[Start of section]

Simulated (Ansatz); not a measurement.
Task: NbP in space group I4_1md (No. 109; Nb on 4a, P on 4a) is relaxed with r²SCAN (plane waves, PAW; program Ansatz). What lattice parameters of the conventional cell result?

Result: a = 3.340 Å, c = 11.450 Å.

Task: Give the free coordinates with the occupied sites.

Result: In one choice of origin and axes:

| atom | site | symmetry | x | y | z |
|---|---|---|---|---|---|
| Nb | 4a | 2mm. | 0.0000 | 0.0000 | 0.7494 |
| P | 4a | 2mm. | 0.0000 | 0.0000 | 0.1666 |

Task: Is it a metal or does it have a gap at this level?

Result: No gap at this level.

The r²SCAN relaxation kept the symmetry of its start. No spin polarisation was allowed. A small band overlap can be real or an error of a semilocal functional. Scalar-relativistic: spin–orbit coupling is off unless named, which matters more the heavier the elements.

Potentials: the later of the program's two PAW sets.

[End of section]

> REQUIRED ACTION: Verbatim reproduction of the entries is required.

> YOUR RESPONSE:
Simulated (Ansatz); not a measurement.
Task: NbP in space group I4_1md (No. 109; Nb on 4a, P on 4a) is relaxed with r²SCAN (plane waves, PAW; program Ansatz). What lattice parameters of the conventional cell result?

Result: a = 3.340 Å, c = 11.450 Å.

Task: Give the free coordinates with the occupied sites.

Result: In one choice of origin and axes:

| atom | site | symmetry | x | y | z |
|---|---|---|---|---|---|
| Nb | 4a | 2mm. | 0.0000 | 0.0000 | 0.7494 |
| P | 4a | 2mm. | 0.0000 | 0.0000 | 0.1666 |

Task: Is it a metal or does it have a gap at this level?

Result: No gap at this level.

The r²SCAN relaxation kept the symmetry of its start. No spin polarisation was allowed. A small band overlap can be real or an error of a semilocal functional. Scalar-relativistic: spin–orbit coupling is off unless named, which matters more the heavier the elements.

Potentials: the later of the program's two PAW sets.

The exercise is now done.